→ **Task item**
Nothing in the listing should differ in your copy; retype it all exactly.

▬▬▬▬▬▬▬▬▬▬
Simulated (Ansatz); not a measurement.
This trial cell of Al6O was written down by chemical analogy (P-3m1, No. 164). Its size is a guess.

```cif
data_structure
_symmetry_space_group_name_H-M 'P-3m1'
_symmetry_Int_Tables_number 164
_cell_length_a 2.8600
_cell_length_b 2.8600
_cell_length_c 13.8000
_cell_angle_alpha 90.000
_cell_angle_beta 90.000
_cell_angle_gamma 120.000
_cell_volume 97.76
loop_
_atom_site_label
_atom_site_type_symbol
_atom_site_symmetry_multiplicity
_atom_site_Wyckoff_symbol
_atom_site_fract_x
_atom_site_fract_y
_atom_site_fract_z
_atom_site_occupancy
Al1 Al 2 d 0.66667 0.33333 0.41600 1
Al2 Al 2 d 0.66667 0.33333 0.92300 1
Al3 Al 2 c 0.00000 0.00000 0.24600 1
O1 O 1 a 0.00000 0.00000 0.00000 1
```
▬▬▬▬▬▬▬▬▬▬

→ **Exercise answer**
Simulated (Ansatz); not a measurement.
This trial cell of Al6O was written down by chemical analogy (P-3m1, No. 164). Its size is a guess.

```cif
data_structure
_symmetry_space_group_name_H-M 'P-3m1'
_symmetry_Int_Tables_number 164
_cell_length_a 2.8600
_cell_length_b 2.8600
_cell_length_c 13.8000
_cell_angle_alpha 90.000
_cell_angle_beta 90.000
_cell_angle_gamma 120.000
_cell_volume 97.76
loop_
_atom_site_label
_atom_site_type_symbol
_atom_site_symmetry_multiplicity
_atom_site_Wyckoff_symbol
_atom_site_fract_x
_atom_site_fract_y
_atom_site_fract_z
_atom_site_occupancy
Al1 Al 2 d 0.66667 0.33333 0.41600 1
Al2 Al 2 d 0.66667 0.33333 0.92300 1
Al3 Al 2 c 0.00000 0.00000 0.24600 1
O1 O 1 a 0.00000 0.00000 0.00000 1
```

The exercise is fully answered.